Required action: Set down each entry below exactly as it stands.

=== Data under study ===
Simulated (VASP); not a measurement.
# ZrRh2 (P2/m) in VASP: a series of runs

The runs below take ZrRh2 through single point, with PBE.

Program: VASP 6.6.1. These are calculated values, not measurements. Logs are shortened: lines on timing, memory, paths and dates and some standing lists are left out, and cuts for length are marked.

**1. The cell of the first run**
===

Answer section:
Simulated (VASP); not a measurement.
# ZrRh2 (P2/m) in VASP: a series of runs

The runs below take ZrRh2 through single point, with PBE.

Program: VASP 6.6.1. These are calculated values, not measurements. Logs are shortened: lines on timing, memory, paths and dates and some standing lists are left out, and cuts for length are marked.

**1. The cell of the first run**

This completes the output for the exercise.